■ **Brief**: Every line below between the line holding "725 | micrometre |" and the line holding "3.6 | cm/s |", inclusive, should be repeated exactly, and all other lines omitted.

■ **Dataset excerpts**:
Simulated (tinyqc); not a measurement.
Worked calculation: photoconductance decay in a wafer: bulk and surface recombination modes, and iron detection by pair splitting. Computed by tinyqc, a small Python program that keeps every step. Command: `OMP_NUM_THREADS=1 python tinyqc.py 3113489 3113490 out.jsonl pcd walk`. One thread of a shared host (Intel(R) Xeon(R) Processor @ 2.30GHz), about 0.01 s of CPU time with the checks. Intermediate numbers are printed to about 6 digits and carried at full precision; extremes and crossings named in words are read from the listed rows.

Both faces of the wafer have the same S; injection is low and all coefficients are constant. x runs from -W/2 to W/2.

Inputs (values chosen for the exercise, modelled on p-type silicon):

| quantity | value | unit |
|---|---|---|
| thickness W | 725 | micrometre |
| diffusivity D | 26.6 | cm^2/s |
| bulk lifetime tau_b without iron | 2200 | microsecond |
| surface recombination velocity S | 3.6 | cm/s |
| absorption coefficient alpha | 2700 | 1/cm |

■ **Written answer**:
| thickness W | 725 | micrometre |
| diffusivity D | 26.6 | cm^2/s |
| bulk lifetime tau_b without iron | 2200 | microsecond |
| surface recombination velocity S | 3.6 | cm/s |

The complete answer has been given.